START DATASET EXTRACT

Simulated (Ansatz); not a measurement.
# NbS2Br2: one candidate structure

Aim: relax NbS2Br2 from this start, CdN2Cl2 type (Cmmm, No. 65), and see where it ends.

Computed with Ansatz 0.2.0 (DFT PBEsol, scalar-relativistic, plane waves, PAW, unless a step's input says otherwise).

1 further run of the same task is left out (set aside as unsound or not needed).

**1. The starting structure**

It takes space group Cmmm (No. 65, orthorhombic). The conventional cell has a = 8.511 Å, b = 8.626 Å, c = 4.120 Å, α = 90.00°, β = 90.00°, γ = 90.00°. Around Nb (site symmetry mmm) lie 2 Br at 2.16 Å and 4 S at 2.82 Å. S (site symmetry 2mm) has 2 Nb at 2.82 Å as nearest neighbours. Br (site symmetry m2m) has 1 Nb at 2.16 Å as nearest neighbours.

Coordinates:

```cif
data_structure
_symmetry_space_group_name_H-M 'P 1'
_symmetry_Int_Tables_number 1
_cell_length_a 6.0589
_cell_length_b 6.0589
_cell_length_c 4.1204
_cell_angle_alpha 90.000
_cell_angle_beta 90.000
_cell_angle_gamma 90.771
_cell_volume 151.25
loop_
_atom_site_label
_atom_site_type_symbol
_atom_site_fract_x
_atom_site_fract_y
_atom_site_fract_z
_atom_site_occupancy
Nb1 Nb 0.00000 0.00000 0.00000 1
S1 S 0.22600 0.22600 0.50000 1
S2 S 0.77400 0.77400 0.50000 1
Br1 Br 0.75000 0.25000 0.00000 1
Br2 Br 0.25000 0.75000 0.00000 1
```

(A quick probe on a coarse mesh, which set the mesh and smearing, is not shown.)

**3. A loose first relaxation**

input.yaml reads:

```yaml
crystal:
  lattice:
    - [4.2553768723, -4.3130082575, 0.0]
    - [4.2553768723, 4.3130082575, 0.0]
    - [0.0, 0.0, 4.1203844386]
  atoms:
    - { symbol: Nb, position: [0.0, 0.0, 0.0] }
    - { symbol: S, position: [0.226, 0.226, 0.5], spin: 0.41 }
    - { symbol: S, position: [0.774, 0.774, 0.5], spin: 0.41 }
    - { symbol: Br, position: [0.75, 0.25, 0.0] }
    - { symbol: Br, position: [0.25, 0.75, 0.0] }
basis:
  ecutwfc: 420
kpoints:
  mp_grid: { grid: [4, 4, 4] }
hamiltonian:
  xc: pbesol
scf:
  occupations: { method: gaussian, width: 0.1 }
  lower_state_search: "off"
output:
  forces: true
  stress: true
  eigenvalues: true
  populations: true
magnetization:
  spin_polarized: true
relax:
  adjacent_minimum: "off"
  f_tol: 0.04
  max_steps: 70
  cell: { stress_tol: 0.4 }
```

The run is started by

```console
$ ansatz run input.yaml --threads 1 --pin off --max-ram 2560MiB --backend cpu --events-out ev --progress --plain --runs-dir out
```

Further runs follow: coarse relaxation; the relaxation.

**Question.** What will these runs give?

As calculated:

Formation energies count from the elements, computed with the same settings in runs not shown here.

END DATASET EXTRACT

** EXERCISE **
Please copy exactly the lines from the first line of the records above through the line containing "The starting structure**", including both, and nothing more.

** WRITTEN ANSWER **
Simulated (Ansatz); not a measurement.
# NbS2Br2: one candidate structure

Aim: relax NbS2Br2 from this start, CdN2Cl2 type (Cmmm, No. 65), and see where it ends.

Computed with Ansatz 0.2.0 (DFT PBEsol, scalar-relativistic, plane waves, PAW, unless a step's input says otherwise).

1 further run of the same task is left out (set aside as unsound or not needed).

**1. The starting structure**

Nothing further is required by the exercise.